#### Requirement
The records that appear below are to be restated word for word.

#### Listed records
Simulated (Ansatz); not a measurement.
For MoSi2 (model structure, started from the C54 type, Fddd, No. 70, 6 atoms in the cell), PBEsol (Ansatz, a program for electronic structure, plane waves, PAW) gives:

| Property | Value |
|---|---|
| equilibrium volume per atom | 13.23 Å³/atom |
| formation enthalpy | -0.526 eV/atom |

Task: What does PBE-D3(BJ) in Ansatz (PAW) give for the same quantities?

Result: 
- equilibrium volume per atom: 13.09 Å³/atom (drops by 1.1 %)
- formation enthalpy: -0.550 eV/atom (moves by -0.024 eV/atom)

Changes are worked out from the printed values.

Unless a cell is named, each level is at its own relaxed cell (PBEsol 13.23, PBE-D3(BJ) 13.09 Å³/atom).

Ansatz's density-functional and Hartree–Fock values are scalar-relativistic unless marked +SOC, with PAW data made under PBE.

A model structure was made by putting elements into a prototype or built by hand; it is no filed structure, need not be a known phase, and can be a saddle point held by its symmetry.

#### Response
Simulated (Ansatz); not a measurement.
For MoSi2 (model structure, started from the C54 type, Fddd, No. 70, 6 atoms in the cell), PBEsol (Ansatz, a program for electronic structure, plane waves, PAW) gives:

| Property | Value |
|---|---|
| equilibrium volume per atom | 13.23 Å³/atom |
| formation enthalpy | -0.526 eV/atom |

Task: What does PBE-D3(BJ) in Ansatz (PAW) give for the same quantities?

Result: 
- equilibrium volume per atom: 13.09 Å³/atom (drops by 1.1 %)
- formation enthalpy: -0.550 eV/atom (moves by -0.024 eV/atom)

Changes are worked out from the printed values.

Unless a cell is named, each level is at its own relaxed cell (PBEsol 13.23, PBE-D3(BJ) 13.09 Å³/atom).

Ansatz's density-functional and Hartree–Fock values are scalar-relativistic unless marked +SOC, with PAW data made under PBE.

A model structure was made by putting elements into a prototype or built by hand; it is no filed structure, need not be a known phase, and can be a saddle point held by its symmetry.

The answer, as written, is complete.